Work task.
Return all the entries below exactly as they were given.

Data extracts.
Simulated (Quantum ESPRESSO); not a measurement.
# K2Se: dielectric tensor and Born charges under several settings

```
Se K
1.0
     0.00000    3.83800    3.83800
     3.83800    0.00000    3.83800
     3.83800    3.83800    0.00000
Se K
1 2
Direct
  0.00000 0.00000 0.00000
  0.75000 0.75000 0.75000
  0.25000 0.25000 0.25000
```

Solution.
Simulated (Quantum ESPRESSO); not a measurement.
# K2Se: dielectric tensor and Born charges under several settings

```
Se K
1.0
     0.00000    3.83800    3.83800
     3.83800    0.00000    3.83800
     3.83800    3.83800    0.00000
Se K
1 2
Direct
  0.00000 0.00000 0.00000
  0.75000 0.75000 0.75000
  0.25000 0.25000 0.25000
```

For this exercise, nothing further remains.